▸ **Excerpted data**
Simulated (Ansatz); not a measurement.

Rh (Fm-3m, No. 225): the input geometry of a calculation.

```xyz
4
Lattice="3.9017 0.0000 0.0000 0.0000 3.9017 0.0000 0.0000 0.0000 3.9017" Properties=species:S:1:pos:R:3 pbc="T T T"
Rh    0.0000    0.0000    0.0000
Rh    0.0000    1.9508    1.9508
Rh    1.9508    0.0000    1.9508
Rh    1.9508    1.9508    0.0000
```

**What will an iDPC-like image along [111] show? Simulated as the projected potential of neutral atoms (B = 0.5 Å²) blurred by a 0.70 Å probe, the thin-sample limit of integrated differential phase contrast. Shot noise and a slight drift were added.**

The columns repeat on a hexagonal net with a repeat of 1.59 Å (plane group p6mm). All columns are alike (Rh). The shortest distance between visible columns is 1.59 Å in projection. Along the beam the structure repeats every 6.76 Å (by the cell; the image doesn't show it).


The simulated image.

▸ **Work task**
This exercise requires an exact copy of all the records.

▸ **Exercise result**
Simulated (Ansatz); not a measurement.

Rh (Fm-3m, No. 225): the input geometry of a calculation.

```xyz
4
Lattice="3.9017 0.0000 0.0000 0.0000 3.9017 0.0000 0.0000 0.0000 3.9017" Properties=species:S:1:pos:R:3 pbc="T T T"
Rh    0.0000    0.0000    0.0000
Rh    0.0000    1.9508    1.9508
Rh    1.9508    0.0000    1.9508
Rh    1.9508    1.9508    0.0000
```

**What will an iDPC-like image along [111] show? Simulated as the projected potential of neutral atoms (B = 0.5 Å²) blurred by a 0.70 Å probe, the thin-sample limit of integrated differential phase contrast. Shot noise and a slight drift were added.**

The columns repeat on a hexagonal net with a repeat of 1.59 Å (plane group p6mm). All columns are alike (Rh). The shortest distance between visible columns is 1.59 Å in projection. Along the beam the structure repeats every 6.76 Å (by the cell; the image doesn't show it).


The simulated image.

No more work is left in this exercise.